Given information ::
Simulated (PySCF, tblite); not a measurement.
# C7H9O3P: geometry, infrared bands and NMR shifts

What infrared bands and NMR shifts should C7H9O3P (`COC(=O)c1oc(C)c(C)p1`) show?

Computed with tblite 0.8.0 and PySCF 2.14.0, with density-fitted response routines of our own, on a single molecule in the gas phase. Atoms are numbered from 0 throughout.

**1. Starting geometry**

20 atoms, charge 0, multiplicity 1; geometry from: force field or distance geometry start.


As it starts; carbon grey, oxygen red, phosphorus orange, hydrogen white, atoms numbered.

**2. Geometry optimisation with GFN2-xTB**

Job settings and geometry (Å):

Exercise :: In the entries above, the lines from the one bearing "As it starts;" up to and including the one bearing "optimisation with GFN2-xTB**" should be transcribed exactly; no other line is wanted.

Response area ::
As it starts; carbon grey, oxygen red, phosphorus orange, hydrogen white, atoms numbered.

**2. Geometry optimisation with GFN2-xTB**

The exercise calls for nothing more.